● DATA EXTRACT

--- START ---

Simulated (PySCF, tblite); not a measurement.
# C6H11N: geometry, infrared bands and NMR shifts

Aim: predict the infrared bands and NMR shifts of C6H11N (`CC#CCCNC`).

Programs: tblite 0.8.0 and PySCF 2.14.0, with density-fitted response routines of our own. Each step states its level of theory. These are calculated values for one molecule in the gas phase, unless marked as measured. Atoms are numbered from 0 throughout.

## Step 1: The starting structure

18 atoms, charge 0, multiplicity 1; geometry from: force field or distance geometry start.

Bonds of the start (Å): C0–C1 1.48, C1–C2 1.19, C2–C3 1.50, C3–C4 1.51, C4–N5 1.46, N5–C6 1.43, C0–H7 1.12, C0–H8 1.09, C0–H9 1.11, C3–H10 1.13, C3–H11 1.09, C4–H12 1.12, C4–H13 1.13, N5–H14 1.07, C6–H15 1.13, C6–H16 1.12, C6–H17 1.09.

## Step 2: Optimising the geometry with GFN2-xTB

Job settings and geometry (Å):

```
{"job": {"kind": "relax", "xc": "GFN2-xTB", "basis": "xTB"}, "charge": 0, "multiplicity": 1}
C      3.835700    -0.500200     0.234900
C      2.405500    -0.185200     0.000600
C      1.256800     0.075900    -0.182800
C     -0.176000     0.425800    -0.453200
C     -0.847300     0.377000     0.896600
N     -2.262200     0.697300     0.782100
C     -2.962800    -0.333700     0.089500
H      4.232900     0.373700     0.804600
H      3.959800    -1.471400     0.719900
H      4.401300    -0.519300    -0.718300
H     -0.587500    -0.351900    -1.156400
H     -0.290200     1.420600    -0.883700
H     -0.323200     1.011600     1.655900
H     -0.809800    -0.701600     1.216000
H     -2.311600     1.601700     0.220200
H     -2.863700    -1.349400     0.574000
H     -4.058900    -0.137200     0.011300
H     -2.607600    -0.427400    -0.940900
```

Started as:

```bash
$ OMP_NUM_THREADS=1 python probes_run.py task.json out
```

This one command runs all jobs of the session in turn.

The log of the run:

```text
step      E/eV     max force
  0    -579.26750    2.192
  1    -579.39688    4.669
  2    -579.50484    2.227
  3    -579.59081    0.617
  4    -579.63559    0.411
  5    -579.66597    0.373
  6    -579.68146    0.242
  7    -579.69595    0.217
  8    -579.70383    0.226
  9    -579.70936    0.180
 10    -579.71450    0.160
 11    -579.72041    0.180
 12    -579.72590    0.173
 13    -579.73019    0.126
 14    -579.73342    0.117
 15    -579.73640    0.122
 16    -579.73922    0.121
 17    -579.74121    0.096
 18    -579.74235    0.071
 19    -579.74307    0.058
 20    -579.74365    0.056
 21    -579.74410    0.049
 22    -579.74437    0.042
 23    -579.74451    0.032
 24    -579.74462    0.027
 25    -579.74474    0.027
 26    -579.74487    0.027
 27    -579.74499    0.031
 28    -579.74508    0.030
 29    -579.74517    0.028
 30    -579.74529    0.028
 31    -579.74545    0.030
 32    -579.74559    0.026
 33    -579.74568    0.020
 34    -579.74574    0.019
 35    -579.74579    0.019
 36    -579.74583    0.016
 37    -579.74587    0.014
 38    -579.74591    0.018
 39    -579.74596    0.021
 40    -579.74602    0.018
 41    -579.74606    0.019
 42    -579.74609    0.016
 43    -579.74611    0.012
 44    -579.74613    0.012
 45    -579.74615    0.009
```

--- END ---

● WORK ITEM
Return exactly the opening lines of the listing above, ending with the line that has "Aim: predict the".

● EXERCISE RESULT
Simulated (PySCF, tblite); not a measurement.
# C6H11N: geometry, infrared bands and NMR shifts

Aim: predict the infrared bands and NMR shifts of C6H11N (`CC#CCCNC`).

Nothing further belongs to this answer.